■ ASSIGNED TASK: All of the entries need to be repeated exactly. Leave nothing out.

■ EXTRACTED DATA:

────

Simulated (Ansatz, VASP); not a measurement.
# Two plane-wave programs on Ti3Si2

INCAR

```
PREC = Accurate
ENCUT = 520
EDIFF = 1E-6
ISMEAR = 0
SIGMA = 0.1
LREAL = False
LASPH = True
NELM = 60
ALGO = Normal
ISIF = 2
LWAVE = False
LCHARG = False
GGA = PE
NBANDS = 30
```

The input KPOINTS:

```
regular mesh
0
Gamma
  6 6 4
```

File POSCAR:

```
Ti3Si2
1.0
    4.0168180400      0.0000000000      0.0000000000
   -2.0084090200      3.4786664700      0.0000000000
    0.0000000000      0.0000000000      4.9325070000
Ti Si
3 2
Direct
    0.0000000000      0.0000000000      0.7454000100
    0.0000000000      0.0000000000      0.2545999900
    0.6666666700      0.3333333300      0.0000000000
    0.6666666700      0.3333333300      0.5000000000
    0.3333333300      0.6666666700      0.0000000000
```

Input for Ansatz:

────

■ EXERCISE RESULT:
Simulated (Ansatz, VASP); not a measurement.
# Two plane-wave programs on Ti3Si2

INCAR

```
PREC = Accurate
ENCUT = 520
EDIFF = 1E-6
ISMEAR = 0
SIGMA = 0.1
LREAL = False
LASPH = True
NELM = 60
ALGO = Normal
ISIF = 2
LWAVE = False
LCHARG = False
GGA = PE
NBANDS = 30
```

The input KPOINTS:

```
regular mesh
0
Gamma
  6 6 4
```

File POSCAR:

```
Ti3Si2
1.0
    4.0168180400      0.0000000000      0.0000000000
   -2.0084090200      3.4786664700      0.0000000000
    0.0000000000      0.0000000000      4.9325070000
Ti Si
3 2
Direct
    0.0000000000      0.0000000000      0.7454000100
    0.0000000000      0.0000000000      0.2545999900
    0.6666666700      0.3333333300      0.0000000000
    0.6666666700      0.3333333300      0.5000000000
    0.3333333300      0.6666666700      0.0000000000
```

Input for Ansatz:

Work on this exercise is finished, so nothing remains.